◆ DATA FOR ANALYSIS
....

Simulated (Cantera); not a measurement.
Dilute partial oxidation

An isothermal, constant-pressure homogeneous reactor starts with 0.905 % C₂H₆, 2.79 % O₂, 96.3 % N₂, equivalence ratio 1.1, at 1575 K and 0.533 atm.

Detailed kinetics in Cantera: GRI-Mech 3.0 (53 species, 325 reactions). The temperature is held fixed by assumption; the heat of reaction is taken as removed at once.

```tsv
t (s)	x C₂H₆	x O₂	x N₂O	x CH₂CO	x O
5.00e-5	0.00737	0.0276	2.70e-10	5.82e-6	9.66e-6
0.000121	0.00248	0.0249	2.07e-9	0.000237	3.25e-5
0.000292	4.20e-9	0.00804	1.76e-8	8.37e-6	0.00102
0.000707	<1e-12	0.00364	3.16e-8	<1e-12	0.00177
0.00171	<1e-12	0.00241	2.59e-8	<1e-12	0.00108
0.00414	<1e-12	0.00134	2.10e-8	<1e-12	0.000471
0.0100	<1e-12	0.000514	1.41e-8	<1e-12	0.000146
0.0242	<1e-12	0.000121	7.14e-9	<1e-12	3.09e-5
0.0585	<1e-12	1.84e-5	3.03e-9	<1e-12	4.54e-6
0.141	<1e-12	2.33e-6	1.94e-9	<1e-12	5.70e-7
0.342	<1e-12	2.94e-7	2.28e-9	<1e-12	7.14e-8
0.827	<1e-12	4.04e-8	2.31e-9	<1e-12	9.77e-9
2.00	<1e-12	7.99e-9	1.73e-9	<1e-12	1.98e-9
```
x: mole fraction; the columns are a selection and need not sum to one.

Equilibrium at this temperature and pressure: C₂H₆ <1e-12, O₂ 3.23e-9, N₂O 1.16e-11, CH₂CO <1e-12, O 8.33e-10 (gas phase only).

....

◆ BRIEF
Transcribe the entries above word for word, from the first line through the line containing "x: mole fraction;", and nothing else.

◆ EXPECTED ANSWER
Simulated (Cantera); not a measurement.
Dilute partial oxidation

An isothermal, constant-pressure homogeneous reactor starts with 0.905 % C₂H₆, 2.79 % O₂, 96.3 % N₂, equivalence ratio 1.1, at 1575 K and 0.533 atm.

Detailed kinetics in Cantera: GRI-Mech 3.0 (53 species, 325 reactions). The temperature is held fixed by assumption; the heat of reaction is taken as removed at once.

```tsv
t (s)	x C₂H₆	x O₂	x N₂O	x CH₂CO	x O
5.00e-5	0.00737	0.0276	2.70e-10	5.82e-6	9.66e-6
0.000121	0.00248	0.0249	2.07e-9	0.000237	3.25e-5
0.000292	4.20e-9	0.00804	1.76e-8	8.37e-6	0.00102
0.000707	<1e-12	0.00364	3.16e-8	<1e-12	0.00177
0.00171	<1e-12	0.00241	2.59e-8	<1e-12	0.00108
0.00414	<1e-12	0.00134	2.10e-8	<1e-12	0.000471
0.0100	<1e-12	0.000514	1.41e-8	<1e-12	0.000146
0.0242	<1e-12	0.000121	7.14e-9	<1e-12	3.09e-5
0.0585	<1e-12	1.84e-5	3.03e-9	<1e-12	4.54e-6
0.141	<1e-12	2.33e-6	1.94e-9	<1e-12	5.70e-7
0.342	<1e-12	2.94e-7	2.28e-9	<1e-12	7.14e-8
0.827	<1e-12	4.04e-8	2.31e-9	<1e-12	9.77e-9
2.00	<1e-12	7.99e-9	1.73e-9	<1e-12	1.98e-9
```
x: mole fraction; the columns are a selection and need not sum to one.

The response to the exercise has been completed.